BRIEF —
Each record below is to be reproduced without any change.

PROVIDED INFORMATION —
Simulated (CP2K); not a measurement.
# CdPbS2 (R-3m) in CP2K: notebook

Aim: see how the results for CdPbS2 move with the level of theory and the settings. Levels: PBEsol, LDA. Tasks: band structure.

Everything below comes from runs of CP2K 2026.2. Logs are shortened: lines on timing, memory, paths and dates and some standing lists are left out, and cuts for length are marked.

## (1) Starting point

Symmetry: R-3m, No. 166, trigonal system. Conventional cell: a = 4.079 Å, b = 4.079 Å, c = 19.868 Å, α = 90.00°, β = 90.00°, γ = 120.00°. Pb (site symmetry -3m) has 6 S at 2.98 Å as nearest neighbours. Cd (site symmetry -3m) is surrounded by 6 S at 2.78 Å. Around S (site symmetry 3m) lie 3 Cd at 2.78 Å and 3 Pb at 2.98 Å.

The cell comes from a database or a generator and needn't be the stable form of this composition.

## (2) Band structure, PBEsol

RESPONSE BOX —
Simulated (CP2K); not a measurement.
# CdPbS2 (R-3m) in CP2K: notebook

Aim: see how the results for CdPbS2 move with the level of theory and the settings. Levels: PBEsol, LDA. Tasks: band structure.

Everything below comes from runs of CP2K 2026.2. Logs are shortened: lines on timing, memory, paths and dates and some standing lists are left out, and cuts for length are marked.

## (1) Starting point

Symmetry: R-3m, No. 166, trigonal system. Conventional cell: a = 4.079 Å, b = 4.079 Å, c = 19.868 Å, α = 90.00°, β = 90.00°, γ = 120.00°. Pb (site symmetry -3m) has 6 S at 2.98 Å as nearest neighbours. Cd (site symmetry -3m) is surrounded by 6 S at 2.78 Å. Around S (site symmetry 3m) lie 3 Cd at 2.78 Å and 3 Pb at 2.98 Å.

The cell comes from a database or a generator and needn't be the stable form of this composition.

## (2) Band structure, PBEsol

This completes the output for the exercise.